Required action
Set down word for word each line from the start of the listing through the line that contains "One table from", both included.

Record set
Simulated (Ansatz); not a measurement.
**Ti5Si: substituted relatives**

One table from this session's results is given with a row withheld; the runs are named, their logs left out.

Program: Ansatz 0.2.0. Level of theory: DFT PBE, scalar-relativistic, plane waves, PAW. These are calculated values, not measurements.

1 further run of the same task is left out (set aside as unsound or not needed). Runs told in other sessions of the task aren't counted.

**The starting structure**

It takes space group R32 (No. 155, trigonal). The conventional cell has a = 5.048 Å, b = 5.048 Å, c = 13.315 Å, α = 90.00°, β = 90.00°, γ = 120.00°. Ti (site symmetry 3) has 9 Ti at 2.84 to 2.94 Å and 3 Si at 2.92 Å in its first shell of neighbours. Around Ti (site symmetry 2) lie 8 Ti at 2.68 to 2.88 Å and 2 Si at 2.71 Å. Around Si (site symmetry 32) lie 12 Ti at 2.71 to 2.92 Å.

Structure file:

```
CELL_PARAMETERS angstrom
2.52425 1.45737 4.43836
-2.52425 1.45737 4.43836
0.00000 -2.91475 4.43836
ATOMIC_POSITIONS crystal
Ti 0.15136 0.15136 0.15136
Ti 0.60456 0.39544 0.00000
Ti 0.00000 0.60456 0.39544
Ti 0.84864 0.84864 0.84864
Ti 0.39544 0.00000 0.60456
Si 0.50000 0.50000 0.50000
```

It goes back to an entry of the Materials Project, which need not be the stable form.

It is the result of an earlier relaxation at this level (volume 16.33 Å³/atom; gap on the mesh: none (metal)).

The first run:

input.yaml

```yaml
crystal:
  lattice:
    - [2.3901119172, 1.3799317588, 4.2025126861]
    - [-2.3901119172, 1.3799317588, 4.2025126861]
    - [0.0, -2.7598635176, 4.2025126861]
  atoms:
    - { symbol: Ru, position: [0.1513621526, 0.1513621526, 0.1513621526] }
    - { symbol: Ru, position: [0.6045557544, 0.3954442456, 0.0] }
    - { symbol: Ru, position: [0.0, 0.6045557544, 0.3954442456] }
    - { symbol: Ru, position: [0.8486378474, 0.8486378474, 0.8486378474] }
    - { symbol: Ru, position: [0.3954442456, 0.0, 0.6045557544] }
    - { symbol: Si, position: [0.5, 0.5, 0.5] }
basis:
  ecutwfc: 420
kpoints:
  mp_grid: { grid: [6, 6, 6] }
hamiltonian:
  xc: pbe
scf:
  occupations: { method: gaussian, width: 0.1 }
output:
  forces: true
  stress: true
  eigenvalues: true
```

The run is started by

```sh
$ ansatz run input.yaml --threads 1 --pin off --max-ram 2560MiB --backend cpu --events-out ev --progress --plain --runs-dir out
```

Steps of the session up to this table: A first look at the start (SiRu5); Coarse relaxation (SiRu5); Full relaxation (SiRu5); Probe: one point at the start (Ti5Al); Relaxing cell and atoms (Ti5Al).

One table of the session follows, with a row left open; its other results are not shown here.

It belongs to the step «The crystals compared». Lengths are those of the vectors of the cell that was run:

Exercise output
Simulated (Ansatz); not a measurement.
**Ti5Si: substituted relatives**

One table from this session's results is given with a row withheld; the runs are named, their logs left out.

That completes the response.